MATERIAL SUPPLIED
--------------------------------
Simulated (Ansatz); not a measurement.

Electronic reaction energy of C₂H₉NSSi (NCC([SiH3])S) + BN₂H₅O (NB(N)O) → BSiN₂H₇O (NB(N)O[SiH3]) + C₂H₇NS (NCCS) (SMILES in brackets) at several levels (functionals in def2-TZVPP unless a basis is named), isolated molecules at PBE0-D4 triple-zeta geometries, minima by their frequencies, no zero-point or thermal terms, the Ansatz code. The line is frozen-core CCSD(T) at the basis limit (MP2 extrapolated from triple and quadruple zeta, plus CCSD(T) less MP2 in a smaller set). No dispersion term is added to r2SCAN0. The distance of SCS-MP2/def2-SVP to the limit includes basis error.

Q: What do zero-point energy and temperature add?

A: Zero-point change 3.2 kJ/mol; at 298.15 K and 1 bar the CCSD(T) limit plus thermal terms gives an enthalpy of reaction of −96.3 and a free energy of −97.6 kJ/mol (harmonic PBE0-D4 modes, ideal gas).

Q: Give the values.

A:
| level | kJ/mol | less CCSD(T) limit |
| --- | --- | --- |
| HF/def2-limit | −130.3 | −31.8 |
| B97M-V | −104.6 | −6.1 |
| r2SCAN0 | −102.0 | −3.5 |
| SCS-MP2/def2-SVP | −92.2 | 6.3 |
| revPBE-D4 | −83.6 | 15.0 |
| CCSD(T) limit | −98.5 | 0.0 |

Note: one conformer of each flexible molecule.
--------------------------------

EXERCISE
Of the entries above, transcribe exactly those lines that fall between the line containing "r2SCAN0 | −102.0 | −3.5 |" and the line containing "limit | −98.5 | 0.0 |", together with those two lines.

ANSWER AREA
| r2SCAN0 | −102.0 | −3.5 |
| SCS-MP2/def2-SVP | −92.2 | 6.3 |
| revPBE-D4 | −83.6 | 15.0 |
| CCSD(T) limit | −98.5 | 0.0 |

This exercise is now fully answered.